Assignment> Repeat the data precisely as given.

Data records>
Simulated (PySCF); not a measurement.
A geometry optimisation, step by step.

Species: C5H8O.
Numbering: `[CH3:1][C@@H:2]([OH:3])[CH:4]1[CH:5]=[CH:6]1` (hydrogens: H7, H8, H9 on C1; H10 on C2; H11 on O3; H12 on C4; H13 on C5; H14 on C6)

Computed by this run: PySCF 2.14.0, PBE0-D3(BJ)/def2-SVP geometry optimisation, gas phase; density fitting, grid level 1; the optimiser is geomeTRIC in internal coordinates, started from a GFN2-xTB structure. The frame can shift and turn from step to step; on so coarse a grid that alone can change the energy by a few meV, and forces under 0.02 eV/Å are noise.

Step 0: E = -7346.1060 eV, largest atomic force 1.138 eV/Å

Answer area>
Simulated (PySCF); not a measurement.
A geometry optimisation, step by step.

Species: C5H8O.
Numbering: `[CH3:1][C@@H:2]([OH:3])[CH:4]1[CH:5]=[CH:6]1` (hydrogens: H7, H8, H9 on C1; H10 on C2; H11 on O3; H12 on C4; H13 on C5; H14 on C6)

Computed by this run: PySCF 2.14.0, PBE0-D3(BJ)/def2-SVP geometry optimisation, gas phase; density fitting, grid level 1; the optimiser is geomeTRIC in internal coordinates, started from a GFN2-xTB structure. The frame can shift and turn from step to step; on so coarse a grid that alone can change the energy by a few meV, and forces under 0.02 eV/Å are noise.

Step 0: E = -7346.1060 eV, largest atomic force 1.138 eV/Å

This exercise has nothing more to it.